Assignment
Each entry must appear in the answer exactly as written.

** Dataset content follows **
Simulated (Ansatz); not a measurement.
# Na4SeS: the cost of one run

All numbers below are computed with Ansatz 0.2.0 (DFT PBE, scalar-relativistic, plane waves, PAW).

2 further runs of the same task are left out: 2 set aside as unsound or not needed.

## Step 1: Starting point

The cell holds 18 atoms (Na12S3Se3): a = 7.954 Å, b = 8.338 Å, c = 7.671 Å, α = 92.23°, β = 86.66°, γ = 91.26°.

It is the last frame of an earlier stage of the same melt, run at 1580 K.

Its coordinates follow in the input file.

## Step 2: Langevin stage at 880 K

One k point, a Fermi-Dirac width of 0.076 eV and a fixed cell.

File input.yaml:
** End of Dataset content **

Answer area
Simulated (Ansatz); not a measurement.
# Na4SeS: the cost of one run

All numbers below are computed with Ansatz 0.2.0 (DFT PBE, scalar-relativistic, plane waves, PAW).

2 further runs of the same task are left out: 2 set aside as unsound or not needed.

## Step 1: Starting point

The cell holds 18 atoms (Na12S3Se3): a = 7.954 Å, b = 8.338 Å, c = 7.671 Å, α = 92.23°, β = 86.66°, γ = 91.26°.

It is the last frame of an earlier stage of the same melt, run at 1580 K.

Its coordinates follow in the input file.

## Step 2: Langevin stage at 880 K

One k point, a Fermi-Dirac width of 0.076 eV and a fixed cell.

File input.yaml:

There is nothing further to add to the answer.